[[ DATA FOR ANALYSIS open ]]

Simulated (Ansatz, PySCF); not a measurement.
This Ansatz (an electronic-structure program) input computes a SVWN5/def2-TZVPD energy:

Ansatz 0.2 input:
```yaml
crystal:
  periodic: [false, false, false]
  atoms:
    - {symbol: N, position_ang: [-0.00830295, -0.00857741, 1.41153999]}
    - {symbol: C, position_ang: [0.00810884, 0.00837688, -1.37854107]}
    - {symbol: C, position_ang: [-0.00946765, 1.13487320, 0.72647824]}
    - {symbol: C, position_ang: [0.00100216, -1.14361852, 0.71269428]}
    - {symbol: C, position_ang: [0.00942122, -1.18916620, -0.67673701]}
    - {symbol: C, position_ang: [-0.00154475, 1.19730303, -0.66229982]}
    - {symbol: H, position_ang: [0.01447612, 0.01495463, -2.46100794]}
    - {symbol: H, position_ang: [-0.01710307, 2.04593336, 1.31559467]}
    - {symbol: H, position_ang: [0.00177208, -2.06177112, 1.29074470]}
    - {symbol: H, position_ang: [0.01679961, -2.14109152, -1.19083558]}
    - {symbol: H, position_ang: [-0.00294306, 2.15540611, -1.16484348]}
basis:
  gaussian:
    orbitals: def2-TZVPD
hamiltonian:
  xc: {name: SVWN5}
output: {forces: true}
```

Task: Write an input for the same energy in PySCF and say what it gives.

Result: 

[[ DATA FOR ANALYSIS closed ]]

_ASSIGNED TASK_: Every line of the material should be transcribed without alteration.

_TASK SOLUTION_:
Simulated (Ansatz, PySCF); not a measurement.
This Ansatz (an electronic-structure program) input computes a SVWN5/def2-TZVPD energy:

Ansatz 0.2 input:
```yaml
crystal:
  periodic: [false, false, false]
  atoms:
    - {symbol: N, position_ang: [-0.00830295, -0.00857741, 1.41153999]}
    - {symbol: C, position_ang: [0.00810884, 0.00837688, -1.37854107]}
    - {symbol: C, position_ang: [-0.00946765, 1.13487320, 0.72647824]}
    - {symbol: C, position_ang: [0.00100216, -1.14361852, 0.71269428]}
    - {symbol: C, position_ang: [0.00942122, -1.18916620, -0.67673701]}
    - {symbol: C, position_ang: [-0.00154475, 1.19730303, -0.66229982]}
    - {symbol: H, position_ang: [0.01447612, 0.01495463, -2.46100794]}
    - {symbol: H, position_ang: [-0.01710307, 2.04593336, 1.31559467]}
    - {symbol: H, position_ang: [0.00177208, -2.06177112, 1.29074470]}
    - {symbol: H, position_ang: [0.01679961, -2.14109152, -1.19083558]}
    - {symbol: H, position_ang: [-0.00294306, 2.15540611, -1.16484348]}
basis:
  gaussian:
    orbitals: def2-TZVPD
hamiltonian:
  xc: {name: SVWN5}
output: {forces: true}
```

Task: Write an input for the same energy in PySCF and say what it gives.

Result: 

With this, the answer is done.